Work task. From the first line to the last, restate the data word for word.

Provided material.
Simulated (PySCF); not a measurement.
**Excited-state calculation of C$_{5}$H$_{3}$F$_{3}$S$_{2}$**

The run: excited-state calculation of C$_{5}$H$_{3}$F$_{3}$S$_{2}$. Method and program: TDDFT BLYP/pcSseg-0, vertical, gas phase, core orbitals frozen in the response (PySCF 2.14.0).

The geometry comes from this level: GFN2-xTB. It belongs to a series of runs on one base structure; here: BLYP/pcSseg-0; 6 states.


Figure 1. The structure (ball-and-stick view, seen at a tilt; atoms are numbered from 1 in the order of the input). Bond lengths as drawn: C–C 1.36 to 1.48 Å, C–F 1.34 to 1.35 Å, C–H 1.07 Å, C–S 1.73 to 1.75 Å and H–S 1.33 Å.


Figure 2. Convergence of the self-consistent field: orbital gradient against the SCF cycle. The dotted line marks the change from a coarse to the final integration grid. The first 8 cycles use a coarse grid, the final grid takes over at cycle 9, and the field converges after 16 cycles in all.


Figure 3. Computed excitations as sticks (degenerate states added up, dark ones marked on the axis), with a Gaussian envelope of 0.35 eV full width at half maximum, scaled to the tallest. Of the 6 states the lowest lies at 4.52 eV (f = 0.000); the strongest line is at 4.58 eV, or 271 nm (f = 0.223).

Response box.
Simulated (PySCF); not a measurement.
**Excited-state calculation of C$_{5}$H$_{3}$F$_{3}$S$_{2}$**

The run: excited-state calculation of C$_{5}$H$_{3}$F$_{3}$S$_{2}$. Method and program: TDDFT BLYP/pcSseg-0, vertical, gas phase, core orbitals frozen in the response (PySCF 2.14.0).

The geometry comes from this level: GFN2-xTB. It belongs to a series of runs on one base structure; here: BLYP/pcSseg-0; 6 states.


Figure 1. The structure (ball-and-stick view, seen at a tilt; atoms are numbered from 1 in the order of the input). Bond lengths as drawn: C–C 1.36 to 1.48 Å, C–F 1.34 to 1.35 Å, C–H 1.07 Å, C–S 1.73 to 1.75 Å and H–S 1.33 Å.


Figure 2. Convergence of the self-consistent field: orbital gradient against the SCF cycle. The dotted line marks the change from a coarse to the final integration grid. The first 8 cycles use a coarse grid, the final grid takes over at cycle 9, and the field converges after 16 cycles in all.


Figure 3. Computed excitations as sticks (degenerate states added up, dark ones marked on the axis), with a Gaussian envelope of 0.35 eV full width at half maximum, scaled to the tallest. Of the 6 states the lowest lies at 4.52 eV (f = 0.000); the strongest line is at 4.58 eV, or 271 nm (f = 0.223).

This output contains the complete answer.